» **Data**
· · · · · · ·

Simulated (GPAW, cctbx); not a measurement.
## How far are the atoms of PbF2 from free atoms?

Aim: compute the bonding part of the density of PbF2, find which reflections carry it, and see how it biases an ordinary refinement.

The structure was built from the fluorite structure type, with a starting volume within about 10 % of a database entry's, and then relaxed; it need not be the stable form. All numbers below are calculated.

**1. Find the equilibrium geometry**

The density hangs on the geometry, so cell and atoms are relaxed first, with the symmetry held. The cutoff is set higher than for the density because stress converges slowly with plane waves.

· · · · · · ·

» **Action item**
Word for word, print the listing above once more.

» **Task solution**
Simulated (GPAW, cctbx); not a measurement.
## How far are the atoms of PbF2 from free atoms?

Aim: compute the bonding part of the density of PbF2, find which reflections carry it, and see how it biases an ordinary refinement.

The structure was built from the fluorite structure type, with a starting volume within about 10 % of a database entry's, and then relaxed; it need not be the stable form. All numbers below are calculated.

**1. Find the equilibrium geometry**

The density hangs on the geometry, so cell and atoms are relaxed first, with the symmetry held. The cutoff is set higher than for the density because stress converges slowly with plane waves.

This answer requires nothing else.